=== Activity ===
Transcribe every line of the entries exactly.

BEGIN Data supplied

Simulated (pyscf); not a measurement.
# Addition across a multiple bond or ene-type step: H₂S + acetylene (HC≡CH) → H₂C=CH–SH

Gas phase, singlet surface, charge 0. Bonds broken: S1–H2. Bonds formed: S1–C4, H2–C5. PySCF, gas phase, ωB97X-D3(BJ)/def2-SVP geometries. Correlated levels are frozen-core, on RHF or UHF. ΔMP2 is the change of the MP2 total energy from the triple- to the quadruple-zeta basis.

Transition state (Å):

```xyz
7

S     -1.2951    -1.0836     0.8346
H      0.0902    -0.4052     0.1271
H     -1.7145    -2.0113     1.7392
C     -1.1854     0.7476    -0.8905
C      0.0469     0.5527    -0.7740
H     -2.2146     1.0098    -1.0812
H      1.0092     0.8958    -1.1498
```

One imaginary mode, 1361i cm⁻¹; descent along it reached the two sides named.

END Data supplied

=== Response box ===
Simulated (pyscf); not a measurement.
# Addition across a multiple bond or ene-type step: H₂S + acetylene (HC≡CH) → H₂C=CH–SH

Gas phase, singlet surface, charge 0. Bonds broken: S1–H2. Bonds formed: S1–C4, H2–C5. PySCF, gas phase, ωB97X-D3(BJ)/def2-SVP geometries. Correlated levels are frozen-core, on RHF or UHF. ΔMP2 is the change of the MP2 total energy from the triple- to the quadruple-zeta basis.

Transition state (Å):

```xyz
7

S     -1.2951    -1.0836     0.8346
H      0.0902    -0.4052     0.1271
H     -1.7145    -2.0113     1.7392
C     -1.1854     0.7476    -0.8905
C      0.0469     0.5527    -0.7740
H     -2.2146     1.0098    -1.0812
H      1.0092     0.8958    -1.1498
```

One imaginary mode, 1361i cm⁻¹; descent along it reached the two sides named.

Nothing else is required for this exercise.